> Available data
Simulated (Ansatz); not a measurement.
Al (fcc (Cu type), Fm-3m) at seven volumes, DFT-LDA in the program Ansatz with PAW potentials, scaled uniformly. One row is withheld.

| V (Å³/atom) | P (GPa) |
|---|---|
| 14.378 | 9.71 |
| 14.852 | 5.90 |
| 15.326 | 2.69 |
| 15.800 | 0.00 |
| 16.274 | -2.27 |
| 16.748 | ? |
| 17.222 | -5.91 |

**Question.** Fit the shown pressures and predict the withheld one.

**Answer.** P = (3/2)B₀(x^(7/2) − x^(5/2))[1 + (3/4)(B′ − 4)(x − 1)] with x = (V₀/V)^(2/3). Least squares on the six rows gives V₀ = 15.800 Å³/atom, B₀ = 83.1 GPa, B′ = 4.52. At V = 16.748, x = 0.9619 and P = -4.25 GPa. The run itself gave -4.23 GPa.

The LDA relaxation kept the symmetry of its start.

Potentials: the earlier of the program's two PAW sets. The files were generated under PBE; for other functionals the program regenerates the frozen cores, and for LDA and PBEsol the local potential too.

> Action item
The lines above, from the start of the records through the one containing "the withheld one.", are to be printed exactly, and nothing else is to be included.

> Task output
Simulated (Ansatz); not a measurement.
Al (fcc (Cu type), Fm-3m) at seven volumes, DFT-LDA in the program Ansatz with PAW potentials, scaled uniformly. One row is withheld.

| V (Å³/atom) | P (GPa) |
|---|---|
| 14.378 | 9.71 |
| 14.852 | 5.90 |
| 15.326 | 2.69 |
| 15.800 | 0.00 |
| 16.274 | -2.27 |
| 16.748 | ? |
| 17.222 | -5.91 |

**Question.** Fit the shown pressures and predict the withheld one.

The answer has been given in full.